• **Work item**
Reproduce the opening lines of the records exactly, up to and including the line in which "Alike in both" occurs.

-------- Data under study --------
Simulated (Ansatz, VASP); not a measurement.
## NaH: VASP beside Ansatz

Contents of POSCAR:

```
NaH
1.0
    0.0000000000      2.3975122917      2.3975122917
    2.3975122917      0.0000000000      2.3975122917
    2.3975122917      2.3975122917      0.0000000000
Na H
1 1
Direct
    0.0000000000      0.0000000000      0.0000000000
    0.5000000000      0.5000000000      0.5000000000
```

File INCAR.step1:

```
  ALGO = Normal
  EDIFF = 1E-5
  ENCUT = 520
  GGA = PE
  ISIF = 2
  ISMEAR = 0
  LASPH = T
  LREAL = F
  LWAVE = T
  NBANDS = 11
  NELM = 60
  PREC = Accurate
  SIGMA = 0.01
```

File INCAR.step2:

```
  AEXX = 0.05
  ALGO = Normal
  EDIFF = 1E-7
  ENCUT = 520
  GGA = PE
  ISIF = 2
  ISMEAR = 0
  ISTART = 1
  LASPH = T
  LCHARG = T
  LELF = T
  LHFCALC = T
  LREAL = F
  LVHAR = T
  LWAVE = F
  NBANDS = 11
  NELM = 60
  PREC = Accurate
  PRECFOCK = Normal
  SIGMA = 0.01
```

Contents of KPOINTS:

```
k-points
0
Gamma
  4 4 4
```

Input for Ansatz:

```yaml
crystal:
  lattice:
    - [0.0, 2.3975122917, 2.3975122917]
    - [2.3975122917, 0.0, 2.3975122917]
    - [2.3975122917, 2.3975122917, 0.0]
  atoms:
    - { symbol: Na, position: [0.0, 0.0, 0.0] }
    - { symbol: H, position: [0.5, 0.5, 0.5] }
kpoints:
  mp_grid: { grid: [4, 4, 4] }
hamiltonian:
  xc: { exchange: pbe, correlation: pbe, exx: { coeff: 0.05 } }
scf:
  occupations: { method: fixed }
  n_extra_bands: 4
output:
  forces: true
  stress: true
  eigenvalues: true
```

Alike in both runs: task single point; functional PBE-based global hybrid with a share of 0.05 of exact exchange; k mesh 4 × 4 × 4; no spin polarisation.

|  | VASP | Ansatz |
--------

• **Exercise result**
Simulated (Ansatz, VASP); not a measurement.
## NaH: VASP beside Ansatz

Contents of POSCAR:

```
NaH
1.0
    0.0000000000      2.3975122917      2.3975122917
    2.3975122917      0.0000000000      2.3975122917
    2.3975122917      2.3975122917      0.0000000000
Na H
1 1
Direct
    0.0000000000      0.0000000000      0.0000000000
    0.5000000000      0.5000000000      0.5000000000
```

File INCAR.step1:

```
  ALGO = Normal
  EDIFF = 1E-5
  ENCUT = 520
  GGA = PE
  ISIF = 2
  ISMEAR = 0
  LASPH = T
  LREAL = F
  LWAVE = T
  NBANDS = 11
  NELM = 60
  PREC = Accurate
  SIGMA = 0.01
```

File INCAR.step2:

```
  AEXX = 0.05
  ALGO = Normal
  EDIFF = 1E-7
  ENCUT = 520
  GGA = PE
  ISIF = 2
  ISMEAR = 0
  ISTART = 1
  LASPH = T
  LCHARG = T
  LELF = T
  LHFCALC = T
  LREAL = F
  LVHAR = T
  LWAVE = F
  NBANDS = 11
  NELM = 60
  PREC = Accurate
  PRECFOCK = Normal
  SIGMA = 0.01
```

Contents of KPOINTS:

```
k-points
0
Gamma
  4 4 4
```

Input for Ansatz:

```yaml
crystal:
  lattice:
    - [0.0, 2.3975122917, 2.3975122917]
    - [2.3975122917, 0.0, 2.3975122917]
    - [2.3975122917, 2.3975122917, 0.0]
  atoms:
    - { symbol: Na, position: [0.0, 0.0, 0.0] }
    - { symbol: H, position: [0.5, 0.5, 0.5] }
kpoints:
  mp_grid: { grid: [4, 4, 4] }
hamiltonian:
  xc: { exchange: pbe, correlation: pbe, exx: { coeff: 0.05 } }
scf:
  occupations: { method: fixed }
  n_extra_bands: 4
output:
  forces: true
  stress: true
  eigenvalues: true
```

Alike in both runs: task single point; functional PBE-based global hybrid with a share of 0.05 of exact exchange; k mesh 4 × 4 × 4; no spin polarisation.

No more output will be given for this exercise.